- Requirement -
From the first line of the data below through the line holding "Calculation: r2SCAN, at", write out each line exactly as it stands.

- Material provided -
=== Section Start ===

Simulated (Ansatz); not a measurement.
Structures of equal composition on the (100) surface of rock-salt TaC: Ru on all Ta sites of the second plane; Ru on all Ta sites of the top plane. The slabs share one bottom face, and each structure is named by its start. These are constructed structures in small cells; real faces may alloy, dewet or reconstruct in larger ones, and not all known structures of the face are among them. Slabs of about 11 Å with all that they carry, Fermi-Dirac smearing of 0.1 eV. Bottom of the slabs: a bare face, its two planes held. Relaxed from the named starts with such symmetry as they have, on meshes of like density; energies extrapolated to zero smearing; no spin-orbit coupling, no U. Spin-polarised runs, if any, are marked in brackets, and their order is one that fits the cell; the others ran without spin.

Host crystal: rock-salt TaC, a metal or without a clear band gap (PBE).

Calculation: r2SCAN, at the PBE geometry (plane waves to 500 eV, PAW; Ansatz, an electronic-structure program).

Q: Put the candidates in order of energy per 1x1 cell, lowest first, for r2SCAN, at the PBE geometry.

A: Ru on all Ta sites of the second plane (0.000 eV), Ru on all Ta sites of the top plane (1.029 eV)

=== Section End ===

- Task solution -
Simulated (Ansatz); not a measurement.
Structures of equal composition on the (100) surface of rock-salt TaC: Ru on all Ta sites of the second plane; Ru on all Ta sites of the top plane. The slabs share one bottom face, and each structure is named by its start. These are constructed structures in small cells; real faces may alloy, dewet or reconstruct in larger ones, and not all known structures of the face are among them. Slabs of about 11 Å with all that they carry, Fermi-Dirac smearing of 0.1 eV. Bottom of the slabs: a bare face, its two planes held. Relaxed from the named starts with such symmetry as they have, on meshes of like density; energies extrapolated to zero smearing; no spin-orbit coupling, no U. Spin-polarised runs, if any, are marked in brackets, and their order is one that fits the cell; the others ran without spin.

Host crystal: rock-salt TaC, a metal or without a clear band gap (PBE).

Calculation: r2SCAN, at the PBE geometry (plane waves to 500 eV, PAW; Ansatz, an electronic-structure program).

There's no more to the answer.